■ Work item ■
Output the data that follows exactly, line for line.

■ Listed records ■
==*==

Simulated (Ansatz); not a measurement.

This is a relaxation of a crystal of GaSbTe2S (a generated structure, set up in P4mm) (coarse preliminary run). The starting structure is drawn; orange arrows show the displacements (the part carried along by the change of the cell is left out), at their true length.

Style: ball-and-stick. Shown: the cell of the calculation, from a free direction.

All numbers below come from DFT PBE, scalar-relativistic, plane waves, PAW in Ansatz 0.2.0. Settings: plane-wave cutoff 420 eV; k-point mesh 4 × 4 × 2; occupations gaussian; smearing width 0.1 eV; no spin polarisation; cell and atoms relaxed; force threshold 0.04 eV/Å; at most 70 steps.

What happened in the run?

==*==

■ Task result ■
Simulated (Ansatz); not a measurement.

This is a relaxation of a crystal of GaSbTe2S (a generated structure, set up in P4mm) (coarse preliminary run). The starting structure is drawn; orange arrows show the displacements (the part carried along by the change of the cell is left out), at their true length.

Style: ball-and-stick. Shown: the cell of the calculation, from a free direction.

All numbers below come from DFT PBE, scalar-relativistic, plane waves, PAW in Ansatz 0.2.0. Settings: plane-wave cutoff 420 eV; k-point mesh 4 × 4 × 2; occupations gaussian; smearing width 0.1 eV; no spin polarisation; cell and atoms relaxed; force threshold 0.04 eV/Å; at most 70 steps.

What happened in the run?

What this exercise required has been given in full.